• [DATASET]
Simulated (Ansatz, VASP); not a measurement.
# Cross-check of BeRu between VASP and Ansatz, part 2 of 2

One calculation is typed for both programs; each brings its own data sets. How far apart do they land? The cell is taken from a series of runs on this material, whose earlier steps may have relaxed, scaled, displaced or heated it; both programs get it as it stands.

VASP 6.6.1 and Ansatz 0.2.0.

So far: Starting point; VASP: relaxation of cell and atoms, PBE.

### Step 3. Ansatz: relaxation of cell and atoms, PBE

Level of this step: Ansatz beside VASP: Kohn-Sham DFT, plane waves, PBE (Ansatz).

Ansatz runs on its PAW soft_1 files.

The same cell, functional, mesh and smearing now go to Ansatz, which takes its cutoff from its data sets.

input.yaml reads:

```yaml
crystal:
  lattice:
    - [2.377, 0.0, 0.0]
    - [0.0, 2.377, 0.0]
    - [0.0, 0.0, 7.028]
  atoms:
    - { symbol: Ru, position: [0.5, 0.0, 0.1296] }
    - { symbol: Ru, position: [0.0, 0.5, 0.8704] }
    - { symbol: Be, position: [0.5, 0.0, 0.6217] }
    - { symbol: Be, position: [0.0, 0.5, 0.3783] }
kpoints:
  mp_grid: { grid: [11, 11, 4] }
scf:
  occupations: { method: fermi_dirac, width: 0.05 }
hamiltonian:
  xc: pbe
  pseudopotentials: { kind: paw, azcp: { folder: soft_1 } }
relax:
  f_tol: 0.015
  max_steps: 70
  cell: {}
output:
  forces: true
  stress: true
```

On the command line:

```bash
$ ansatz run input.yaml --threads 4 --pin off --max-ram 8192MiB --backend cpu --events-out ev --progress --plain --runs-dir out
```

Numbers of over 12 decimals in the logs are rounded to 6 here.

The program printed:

• [TASK ITEM] Exactly as they stand, set down the lines from the top of the data through the line with "One calculation is".

• [TASK SOLUTION]
Simulated (Ansatz, VASP); not a measurement.
# Cross-check of BeRu between VASP and Ansatz, part 2 of 2

One calculation is typed for both programs; each brings its own data sets. How far apart do they land? The cell is taken from a series of runs on this material, whose earlier steps may have relaxed, scaled, displaced or heated it; both programs get it as it stands.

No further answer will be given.